**Requirement**:
Copy out the data below. Keep every word as it is.

**Given entries**:
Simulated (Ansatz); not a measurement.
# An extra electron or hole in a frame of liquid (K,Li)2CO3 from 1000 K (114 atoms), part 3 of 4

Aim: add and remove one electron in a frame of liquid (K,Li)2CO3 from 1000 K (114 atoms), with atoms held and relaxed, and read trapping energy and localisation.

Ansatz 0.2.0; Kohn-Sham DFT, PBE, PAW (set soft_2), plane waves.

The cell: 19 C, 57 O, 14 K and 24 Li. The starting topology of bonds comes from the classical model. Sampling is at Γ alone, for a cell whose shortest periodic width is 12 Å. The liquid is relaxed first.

**Task answer**:
Simulated (Ansatz); not a measurement.
# An extra electron or hole in a frame of liquid (K,Li)2CO3 from 1000 K (114 atoms), part 3 of 4

Aim: add and remove one electron in a frame of liquid (K,Li)2CO3 from 1000 K (114 atoms), with atoms held and relaxed, and read trapping energy and localisation.

Ansatz 0.2.0; Kohn-Sham DFT, PBE, PAW (set soft_2), plane waves.

The cell: 19 C, 57 O, 14 K and 24 Li. The starting topology of bonds comes from the classical model. Sampling is at Γ alone, for a cell whose shortest periodic width is 12 Å. The liquid is relaxed first.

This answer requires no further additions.